Work item:
Give the whole listing again, exactly as written.

Data to examine:
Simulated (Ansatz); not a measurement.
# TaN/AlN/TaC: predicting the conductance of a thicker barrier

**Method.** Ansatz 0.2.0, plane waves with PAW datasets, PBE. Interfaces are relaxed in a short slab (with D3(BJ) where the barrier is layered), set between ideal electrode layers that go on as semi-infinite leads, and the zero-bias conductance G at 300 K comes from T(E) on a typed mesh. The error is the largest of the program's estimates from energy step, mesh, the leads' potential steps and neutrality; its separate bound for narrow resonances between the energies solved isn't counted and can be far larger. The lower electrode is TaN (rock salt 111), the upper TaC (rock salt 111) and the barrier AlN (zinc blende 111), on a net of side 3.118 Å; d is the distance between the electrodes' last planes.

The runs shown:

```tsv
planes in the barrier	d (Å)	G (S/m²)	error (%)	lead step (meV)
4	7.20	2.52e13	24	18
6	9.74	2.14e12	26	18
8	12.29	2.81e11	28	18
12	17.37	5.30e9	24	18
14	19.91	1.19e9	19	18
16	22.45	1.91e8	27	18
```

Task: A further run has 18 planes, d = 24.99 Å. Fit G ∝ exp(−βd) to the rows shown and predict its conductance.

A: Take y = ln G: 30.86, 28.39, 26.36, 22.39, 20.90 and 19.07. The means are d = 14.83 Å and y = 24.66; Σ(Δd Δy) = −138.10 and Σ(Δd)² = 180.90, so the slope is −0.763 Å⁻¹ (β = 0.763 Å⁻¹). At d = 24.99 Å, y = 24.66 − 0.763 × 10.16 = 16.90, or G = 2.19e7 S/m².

Reply:
Simulated (Ansatz); not a measurement.
# TaN/AlN/TaC: predicting the conductance of a thicker barrier

**Method.** Ansatz 0.2.0, plane waves with PAW datasets, PBE. Interfaces are relaxed in a short slab (with D3(BJ) where the barrier is layered), set between ideal electrode layers that go on as semi-infinite leads, and the zero-bias conductance G at 300 K comes from T(E) on a typed mesh. The error is the largest of the program's estimates from energy step, mesh, the leads' potential steps and neutrality; its separate bound for narrow resonances between the energies solved isn't counted and can be far larger. The lower electrode is TaN (rock salt 111), the upper TaC (rock salt 111) and the barrier AlN (zinc blende 111), on a net of side 3.118 Å; d is the distance between the electrodes' last planes.

The runs shown:

```tsv
planes in the barrier	d (Å)	G (S/m²)	error (%)	lead step (meV)
4	7.20	2.52e13	24	18
6	9.74	2.14e12	26	18
8	12.29	2.81e11	28	18
12	17.37	5.30e9	24	18
14	19.91	1.19e9	19	18
16	22.45	1.91e8	27	18
```

Task: A further run has 18 planes, d = 24.99 Å. Fit G ∝ exp(−βd) to the rows shown and predict its conductance.

A: Take y = ln G: 30.86, 28.39, 26.36, 22.39, 20.90 and 19.07. The means are d = 14.83 Å and y = 24.66; Σ(Δd Δy) = −138.10 and Σ(Δd)² = 180.90, so the slope is −0.763 Å⁻¹ (β = 0.763 Å⁻¹). At d = 24.99 Å, y = 24.66 − 0.763 × 10.16 = 16.90, or G = 2.19e7 S/m².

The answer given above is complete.